#### EXTRACTED RECORDS:
──────────────────────────────

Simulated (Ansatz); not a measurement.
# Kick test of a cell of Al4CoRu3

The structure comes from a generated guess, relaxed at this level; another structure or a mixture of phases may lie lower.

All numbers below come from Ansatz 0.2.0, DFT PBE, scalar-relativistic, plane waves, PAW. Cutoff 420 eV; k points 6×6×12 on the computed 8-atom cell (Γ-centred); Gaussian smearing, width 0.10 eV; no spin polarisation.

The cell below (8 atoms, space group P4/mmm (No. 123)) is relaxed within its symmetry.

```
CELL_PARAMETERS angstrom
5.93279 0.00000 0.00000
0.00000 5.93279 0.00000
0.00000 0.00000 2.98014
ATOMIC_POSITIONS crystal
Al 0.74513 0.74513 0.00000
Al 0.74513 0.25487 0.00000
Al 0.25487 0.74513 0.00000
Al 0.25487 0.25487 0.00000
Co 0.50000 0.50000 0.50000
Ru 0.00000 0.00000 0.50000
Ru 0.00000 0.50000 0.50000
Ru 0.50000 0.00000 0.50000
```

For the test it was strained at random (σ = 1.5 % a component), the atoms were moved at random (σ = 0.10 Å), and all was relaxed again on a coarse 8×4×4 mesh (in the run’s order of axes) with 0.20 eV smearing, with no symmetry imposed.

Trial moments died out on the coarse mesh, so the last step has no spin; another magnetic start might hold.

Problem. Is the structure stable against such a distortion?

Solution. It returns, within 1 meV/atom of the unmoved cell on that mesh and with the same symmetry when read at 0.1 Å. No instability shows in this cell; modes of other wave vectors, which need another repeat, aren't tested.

──────────────────────────────

#### ASSIGNMENT:
From the records above, copy out the line with "For the test", the line with "Problem. Is the", and every line between them, word for word.

#### EXERCISE OUTPUT:
For the test it was strained at random (σ = 1.5 % a component), the atoms were moved at random (σ = 0.10 Å), and all was relaxed again on a coarse 8×4×4 mesh (in the run’s order of axes) with 0.20 eV smearing, with no symmetry imposed.

Trial moments died out on the coarse mesh, so the last step has no spin; another magnetic start might hold.

Problem. Is the structure stable against such a distortion?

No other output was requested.